[Opening Extracted material section]

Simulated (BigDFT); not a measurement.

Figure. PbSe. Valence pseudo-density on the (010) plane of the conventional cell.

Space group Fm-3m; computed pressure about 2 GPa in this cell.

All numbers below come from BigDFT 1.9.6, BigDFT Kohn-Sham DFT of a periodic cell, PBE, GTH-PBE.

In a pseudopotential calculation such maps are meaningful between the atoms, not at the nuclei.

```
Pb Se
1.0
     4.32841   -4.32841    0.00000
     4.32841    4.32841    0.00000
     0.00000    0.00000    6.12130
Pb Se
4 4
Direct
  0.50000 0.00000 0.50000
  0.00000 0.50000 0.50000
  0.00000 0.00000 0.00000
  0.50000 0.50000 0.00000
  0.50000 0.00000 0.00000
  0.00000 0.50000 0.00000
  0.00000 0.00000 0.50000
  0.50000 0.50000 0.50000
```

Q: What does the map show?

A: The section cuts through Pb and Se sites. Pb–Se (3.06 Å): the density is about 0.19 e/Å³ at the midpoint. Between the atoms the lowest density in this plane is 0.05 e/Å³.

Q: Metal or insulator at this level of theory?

[Closing Extracted material section]

▸ Work order
Reproduce all of the records precisely. No word may differ.

▸ Written answer
Simulated (BigDFT); not a measurement.

Figure. PbSe. Valence pseudo-density on the (010) plane of the conventional cell.

Space group Fm-3m; computed pressure about 2 GPa in this cell.

All numbers below come from BigDFT 1.9.6, BigDFT Kohn-Sham DFT of a periodic cell, PBE, GTH-PBE.

In a pseudopotential calculation such maps are meaningful between the atoms, not at the nuclei.

```
Pb Se
1.0
     4.32841   -4.32841    0.00000
     4.32841    4.32841    0.00000
     0.00000    0.00000    6.12130
Pb Se
4 4
Direct
  0.50000 0.00000 0.50000
  0.00000 0.50000 0.50000
  0.00000 0.00000 0.00000
  0.50000 0.50000 0.00000
  0.50000 0.00000 0.00000
  0.00000 0.50000 0.00000
  0.00000 0.00000 0.50000
  0.50000 0.50000 0.50000
```

Q: What does the map show?

A: The section cuts through Pb and Se sites. Pb–Se (3.06 Å): the density is about 0.19 e/Å³ at the midpoint. Between the atoms the lowest density in this plane is 0.05 e/Å³.

Q: Metal or insulator at this level of theory?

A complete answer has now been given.